### [Work instruction]
Repeat back the entries that follow, keeping every word as it is.

### [Entries shown]
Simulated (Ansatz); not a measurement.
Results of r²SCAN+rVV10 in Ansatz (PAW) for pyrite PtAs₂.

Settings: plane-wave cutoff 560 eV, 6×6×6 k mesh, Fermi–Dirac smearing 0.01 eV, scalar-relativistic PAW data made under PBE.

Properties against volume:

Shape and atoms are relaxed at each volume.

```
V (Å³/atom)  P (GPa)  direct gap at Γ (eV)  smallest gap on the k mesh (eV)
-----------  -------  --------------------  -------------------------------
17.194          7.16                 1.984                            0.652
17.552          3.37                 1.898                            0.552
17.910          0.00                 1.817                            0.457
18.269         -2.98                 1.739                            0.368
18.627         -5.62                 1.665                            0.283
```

### [Exercise solution]
Simulated (Ansatz); not a measurement.
Results of r²SCAN+rVV10 in Ansatz (PAW) for pyrite PtAs₂.

Settings: plane-wave cutoff 560 eV, 6×6×6 k mesh, Fermi–Dirac smearing 0.01 eV, scalar-relativistic PAW data made under PBE.

Properties against volume:

Shape and atoms are relaxed at each volume.

```
V (Å³/atom)  P (GPa)  direct gap at Γ (eV)  smallest gap on the k mesh (eV)
-----------  -------  --------------------  -------------------------------
17.194          7.16                 1.984                            0.652
17.552          3.37                 1.898                            0.552
17.910          0.00                 1.817                            0.457
18.269         -2.98                 1.739                            0.368
18.627         -5.62                 1.665                            0.283
```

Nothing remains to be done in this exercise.